···

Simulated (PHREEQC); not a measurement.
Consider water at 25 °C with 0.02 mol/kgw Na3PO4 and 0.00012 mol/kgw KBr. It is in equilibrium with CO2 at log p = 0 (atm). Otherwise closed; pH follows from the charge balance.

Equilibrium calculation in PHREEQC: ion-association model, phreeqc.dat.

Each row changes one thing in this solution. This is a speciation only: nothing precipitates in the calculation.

···

Assignment >> Above are the records; print exactly the lines from the line with "Consider water at" to the line with "Equilibrium calculation in", including both, and nothing else.

Task answer >>
Consider water at 25 °C with 0.02 mol/kgw Na3PO4 and 0.00012 mol/kgw KBr. It is in equilibrium with CO2 at log p = 0 (atm). Otherwise closed; pH follows from the charge balance.

Equilibrium calculation in PHREEQC: ion-association model, phreeqc.dat.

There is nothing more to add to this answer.